[Opening Records supplied section]

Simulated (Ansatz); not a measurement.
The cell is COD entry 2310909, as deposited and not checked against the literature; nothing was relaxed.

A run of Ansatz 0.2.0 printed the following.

[Closing Records supplied section]

Assignment —
An exact restatement of the data above is required.

Answer box —
Simulated (Ansatz); not a measurement.
The cell is COD entry 2310909, as deposited and not checked against the literature; nothing was relaxed.

A run of Ansatz 0.2.0 printed the following.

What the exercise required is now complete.